_ _ _

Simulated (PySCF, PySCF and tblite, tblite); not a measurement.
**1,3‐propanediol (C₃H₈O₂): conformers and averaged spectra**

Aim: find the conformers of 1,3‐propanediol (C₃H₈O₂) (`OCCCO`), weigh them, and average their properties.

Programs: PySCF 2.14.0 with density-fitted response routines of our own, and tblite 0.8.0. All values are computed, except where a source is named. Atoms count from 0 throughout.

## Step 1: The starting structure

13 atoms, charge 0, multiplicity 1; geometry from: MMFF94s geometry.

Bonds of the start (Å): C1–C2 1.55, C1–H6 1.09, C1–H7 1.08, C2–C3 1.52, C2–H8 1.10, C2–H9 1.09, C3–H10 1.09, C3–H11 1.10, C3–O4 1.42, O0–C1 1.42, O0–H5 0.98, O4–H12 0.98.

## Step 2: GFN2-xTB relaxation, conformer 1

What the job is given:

_ _ _

Work order
An exact copy of the lines above, from the one containing "Aim: find the" through the one containing "13 atoms, charge", is the whole of the answer.

Exercise output
Aim: find the conformers of 1,3‐propanediol (C₃H₈O₂) (`OCCCO`), weigh them, and average their properties.

Programs: PySCF 2.14.0 with density-fitted response routines of our own, and tblite 0.8.0. All values are computed, except where a source is named. Atoms count from 0 throughout.

## Step 1: The starting structure

13 atoms, charge 0, multiplicity 1; geometry from: MMFF94s geometry.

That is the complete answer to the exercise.